WORK INSTRUCTION:
Give the records below again, exactly as they appear.

SUPPLIED DATA:
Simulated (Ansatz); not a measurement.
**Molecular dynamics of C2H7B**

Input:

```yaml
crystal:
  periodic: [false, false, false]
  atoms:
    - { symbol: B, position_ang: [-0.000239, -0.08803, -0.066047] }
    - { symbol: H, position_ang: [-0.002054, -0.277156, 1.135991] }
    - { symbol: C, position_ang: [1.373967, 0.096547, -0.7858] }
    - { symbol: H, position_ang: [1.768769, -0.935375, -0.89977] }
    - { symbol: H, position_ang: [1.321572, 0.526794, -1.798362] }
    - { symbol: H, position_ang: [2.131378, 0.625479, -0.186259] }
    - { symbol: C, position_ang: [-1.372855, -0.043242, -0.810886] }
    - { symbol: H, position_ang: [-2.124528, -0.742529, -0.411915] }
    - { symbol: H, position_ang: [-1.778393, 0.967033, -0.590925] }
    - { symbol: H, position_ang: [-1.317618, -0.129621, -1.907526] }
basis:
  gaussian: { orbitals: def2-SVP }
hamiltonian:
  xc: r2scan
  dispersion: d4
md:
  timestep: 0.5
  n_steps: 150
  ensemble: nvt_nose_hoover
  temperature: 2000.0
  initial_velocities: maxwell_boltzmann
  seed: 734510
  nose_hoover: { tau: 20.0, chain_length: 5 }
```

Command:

TASK ANSWER:
Simulated (Ansatz); not a measurement.
**Molecular dynamics of C2H7B**

Input:

```yaml
crystal:
  periodic: [false, false, false]
  atoms:
    - { symbol: B, position_ang: [-0.000239, -0.08803, -0.066047] }
    - { symbol: H, position_ang: [-0.002054, -0.277156, 1.135991] }
    - { symbol: C, position_ang: [1.373967, 0.096547, -0.7858] }
    - { symbol: H, position_ang: [1.768769, -0.935375, -0.89977] }
    - { symbol: H, position_ang: [1.321572, 0.526794, -1.798362] }
    - { symbol: H, position_ang: [2.131378, 0.625479, -0.186259] }
    - { symbol: C, position_ang: [-1.372855, -0.043242, -0.810886] }
    - { symbol: H, position_ang: [-2.124528, -0.742529, -0.411915] }
    - { symbol: H, position_ang: [-1.778393, 0.967033, -0.590925] }
    - { symbol: H, position_ang: [-1.317618, -0.129621, -1.907526] }
basis:
  gaussian: { orbitals: def2-SVP }
hamiltonian:
  xc: r2scan
  dispersion: d4
md:
  timestep: 0.5
  n_steps: 150
  ensemble: nvt_nose_hoover
  temperature: 2000.0
  initial_velocities: maxwell_boltzmann
  seed: 734510
  nose_hoover: { tau: 20.0, chain_length: 5 }
```

Command:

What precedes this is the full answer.